> **INFORMATION**
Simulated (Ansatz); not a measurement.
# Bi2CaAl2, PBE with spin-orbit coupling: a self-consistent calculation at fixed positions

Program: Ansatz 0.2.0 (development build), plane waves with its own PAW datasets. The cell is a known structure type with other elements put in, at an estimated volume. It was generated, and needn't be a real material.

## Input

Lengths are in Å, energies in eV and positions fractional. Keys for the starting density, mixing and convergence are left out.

> **EXERCISE**
Repeat the listing exactly, keeping every word in place.

> **RESULT**
Simulated (Ansatz); not a measurement.
# Bi2CaAl2, PBE with spin-orbit coupling: a self-consistent calculation at fixed positions

Program: Ansatz 0.2.0 (development build), plane waves with its own PAW datasets. The cell is a known structure type with other elements put in, at an estimated volume. It was generated, and needn't be a real material.

## Input

Lengths are in Å, energies in eV and positions fractional. Keys for the starting density, mixing and convergence are left out.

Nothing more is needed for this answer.